┌─ Exercise data

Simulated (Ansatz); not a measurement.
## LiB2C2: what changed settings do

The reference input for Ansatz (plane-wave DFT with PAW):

└─

→ Requirement
From the first line of the records above down to the line containing "## LiB2C2: what changed settings do", repeat each line exactly as written. Include both of those lines and add nothing.

→ Problem solution
Simulated (Ansatz); not a measurement.
## LiB2C2: what changed settings do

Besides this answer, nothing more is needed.